⟨

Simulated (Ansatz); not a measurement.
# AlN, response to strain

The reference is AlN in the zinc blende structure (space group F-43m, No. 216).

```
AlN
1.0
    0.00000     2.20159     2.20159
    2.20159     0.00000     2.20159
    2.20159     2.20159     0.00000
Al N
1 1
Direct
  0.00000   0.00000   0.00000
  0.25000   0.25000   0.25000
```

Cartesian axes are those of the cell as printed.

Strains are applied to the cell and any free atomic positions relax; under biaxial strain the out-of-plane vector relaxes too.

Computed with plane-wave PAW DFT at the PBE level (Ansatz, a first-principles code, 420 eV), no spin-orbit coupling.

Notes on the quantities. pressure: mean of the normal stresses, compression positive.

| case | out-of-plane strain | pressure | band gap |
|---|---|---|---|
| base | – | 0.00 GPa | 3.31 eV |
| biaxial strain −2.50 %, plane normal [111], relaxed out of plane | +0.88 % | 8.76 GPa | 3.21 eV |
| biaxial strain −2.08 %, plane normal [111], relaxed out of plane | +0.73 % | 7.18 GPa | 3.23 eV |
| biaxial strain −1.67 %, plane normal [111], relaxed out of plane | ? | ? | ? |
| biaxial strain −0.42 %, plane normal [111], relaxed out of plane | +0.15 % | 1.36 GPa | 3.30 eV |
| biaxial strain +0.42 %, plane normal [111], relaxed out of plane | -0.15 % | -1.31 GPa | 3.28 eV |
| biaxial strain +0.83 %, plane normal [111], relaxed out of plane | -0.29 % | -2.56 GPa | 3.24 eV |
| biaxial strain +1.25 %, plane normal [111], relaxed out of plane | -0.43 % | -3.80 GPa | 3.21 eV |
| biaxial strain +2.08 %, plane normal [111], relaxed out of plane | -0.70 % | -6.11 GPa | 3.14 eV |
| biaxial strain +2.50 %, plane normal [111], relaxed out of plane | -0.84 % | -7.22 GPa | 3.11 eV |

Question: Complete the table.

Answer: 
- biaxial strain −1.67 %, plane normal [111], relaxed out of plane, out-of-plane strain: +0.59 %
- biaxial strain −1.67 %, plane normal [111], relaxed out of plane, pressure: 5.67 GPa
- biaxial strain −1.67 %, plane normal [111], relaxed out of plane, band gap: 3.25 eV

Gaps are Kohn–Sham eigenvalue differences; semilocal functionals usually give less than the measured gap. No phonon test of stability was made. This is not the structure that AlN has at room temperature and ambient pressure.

⟩

**Assigned task**
Above are records; repeat only the lines starting at the line with "GPa | 3.28 eV |" and ending at the line with "GPa | 3.24 eV |", exactly as they appear, both included.

**Exercise response**
| biaxial strain +0.42 %, plane normal [111], relaxed out of plane | -0.15 % | -1.31 GPa | 3.28 eV |
| biaxial strain +0.83 %, plane normal [111], relaxed out of plane | -0.29 % | -2.56 GPa | 3.24 eV |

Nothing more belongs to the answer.